• **Available data**
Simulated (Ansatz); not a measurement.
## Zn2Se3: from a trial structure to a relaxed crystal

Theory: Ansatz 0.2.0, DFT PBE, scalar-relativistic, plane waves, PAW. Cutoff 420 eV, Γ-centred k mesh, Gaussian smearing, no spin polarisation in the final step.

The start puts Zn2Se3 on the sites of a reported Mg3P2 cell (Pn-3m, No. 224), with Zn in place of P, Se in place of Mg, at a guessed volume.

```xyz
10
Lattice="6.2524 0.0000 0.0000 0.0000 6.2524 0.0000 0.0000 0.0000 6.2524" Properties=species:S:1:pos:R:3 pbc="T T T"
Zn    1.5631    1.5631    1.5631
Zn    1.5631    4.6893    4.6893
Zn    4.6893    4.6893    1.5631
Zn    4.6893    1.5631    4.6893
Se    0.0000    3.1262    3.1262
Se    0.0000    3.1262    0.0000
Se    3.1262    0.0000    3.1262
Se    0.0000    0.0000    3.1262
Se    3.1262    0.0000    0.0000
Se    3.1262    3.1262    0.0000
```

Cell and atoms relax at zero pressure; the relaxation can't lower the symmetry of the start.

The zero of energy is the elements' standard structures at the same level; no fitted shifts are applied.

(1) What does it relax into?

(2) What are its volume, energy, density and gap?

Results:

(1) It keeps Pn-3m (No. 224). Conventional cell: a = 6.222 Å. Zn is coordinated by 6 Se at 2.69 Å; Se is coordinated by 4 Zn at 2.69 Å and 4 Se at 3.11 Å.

• **Work request**
The answer should reproduce each entry above in full.

• **Task response**
Simulated (Ansatz); not a measurement.
## Zn2Se3: from a trial structure to a relaxed crystal

Theory: Ansatz 0.2.0, DFT PBE, scalar-relativistic, plane waves, PAW. Cutoff 420 eV, Γ-centred k mesh, Gaussian smearing, no spin polarisation in the final step.

The start puts Zn2Se3 on the sites of a reported Mg3P2 cell (Pn-3m, No. 224), with Zn in place of P, Se in place of Mg, at a guessed volume.

```xyz
10
Lattice="6.2524 0.0000 0.0000 0.0000 6.2524 0.0000 0.0000 0.0000 6.2524" Properties=species:S:1:pos:R:3 pbc="T T T"
Zn    1.5631    1.5631    1.5631
Zn    1.5631    4.6893    4.6893
Zn    4.6893    4.6893    1.5631
Zn    4.6893    1.5631    4.6893
Se    0.0000    3.1262    3.1262
Se    0.0000    3.1262    0.0000
Se    3.1262    0.0000    3.1262
Se    0.0000    0.0000    3.1262
Se    3.1262    0.0000    0.0000
Se    3.1262    3.1262    0.0000
```

Cell and atoms relax at zero pressure; the relaxation can't lower the symmetry of the start.

The zero of energy is the elements' standard structures at the same level; no fitted shifts are applied.

(1) What does it relax into?

(2) What are its volume, energy, density and gap?

Results:

(1) It keeps Pn-3m (No. 224). Conventional cell: a = 6.222 Å. Zn is coordinated by 6 Se at 2.69 Å; Se is coordinated by 4 Zn at 2.69 Å and 4 Se at 3.11 Å.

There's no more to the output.